- **WORK TASK**: For the records that follow, please set down exactly the lines between the one holding "Static powder pattern" and the one holding "The pattern belongs", inclusive, and only those.

- **SOURCE DATA**:
········

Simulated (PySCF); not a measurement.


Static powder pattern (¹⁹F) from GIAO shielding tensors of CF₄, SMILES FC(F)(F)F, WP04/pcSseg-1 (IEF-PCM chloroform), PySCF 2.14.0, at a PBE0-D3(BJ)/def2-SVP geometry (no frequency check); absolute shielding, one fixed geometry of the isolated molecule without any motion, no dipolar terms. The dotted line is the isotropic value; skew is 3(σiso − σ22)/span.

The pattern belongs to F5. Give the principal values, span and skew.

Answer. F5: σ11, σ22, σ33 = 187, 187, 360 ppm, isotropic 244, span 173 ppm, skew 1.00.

········

- **YOUR SOLUTION**:
Static powder pattern (¹⁹F) from GIAO shielding tensors of CF₄, SMILES FC(F)(F)F, WP04/pcSseg-1 (IEF-PCM chloroform), PySCF 2.14.0, at a PBE0-D3(BJ)/def2-SVP geometry (no frequency check); absolute shielding, one fixed geometry of the isolated molecule without any motion, no dipolar terms. The dotted line is the isotropic value; skew is 3(σiso − σ22)/span.

The pattern belongs to F5. Give the principal values, span and skew.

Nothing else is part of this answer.